• [ACTIVITY] Please copy exactly the lines that run from the start of the entries to the line containing "Method: PBE0/def2-SVP; geometry: GFN2-xTB;", inclusive.

• [PROVIDED MATERIAL]
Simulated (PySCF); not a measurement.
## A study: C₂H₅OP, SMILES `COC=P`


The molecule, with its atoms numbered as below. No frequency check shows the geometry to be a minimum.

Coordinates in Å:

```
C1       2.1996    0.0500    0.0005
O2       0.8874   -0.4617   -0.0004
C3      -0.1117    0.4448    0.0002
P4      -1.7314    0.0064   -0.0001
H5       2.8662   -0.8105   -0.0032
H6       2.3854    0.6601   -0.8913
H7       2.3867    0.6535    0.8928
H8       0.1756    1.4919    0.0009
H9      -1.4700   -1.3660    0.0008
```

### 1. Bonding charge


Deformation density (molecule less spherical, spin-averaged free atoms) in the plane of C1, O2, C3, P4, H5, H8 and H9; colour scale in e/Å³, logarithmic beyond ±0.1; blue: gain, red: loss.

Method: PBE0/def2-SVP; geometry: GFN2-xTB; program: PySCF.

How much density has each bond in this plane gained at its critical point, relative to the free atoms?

• [EXERCISE RESULT]
Simulated (PySCF); not a measurement.
## A study: C₂H₅OP, SMILES `COC=P`


The molecule, with its atoms numbered as below. No frequency check shows the geometry to be a minimum.

Coordinates in Å:

```
C1       2.1996    0.0500    0.0005
O2       0.8874   -0.4617   -0.0004
C3      -0.1117    0.4448    0.0002
P4      -1.7314    0.0064   -0.0001
H5       2.8662   -0.8105   -0.0032
H6       2.3854    0.6601   -0.8913
H7       2.3867    0.6535    0.8928
H8       0.1756    1.4919    0.0009
H9      -1.4700   -1.3660    0.0008
```

### 1. Bonding charge


Deformation density (molecule less spherical, spin-averaged free atoms) in the plane of C1, O2, C3, P4, H5, H8 and H9; colour scale in e/Å³, logarithmic beyond ±0.1; blue: gain, red: loss.

Method: PBE0/def2-SVP; geometry: GFN2-xTB; program: PySCF.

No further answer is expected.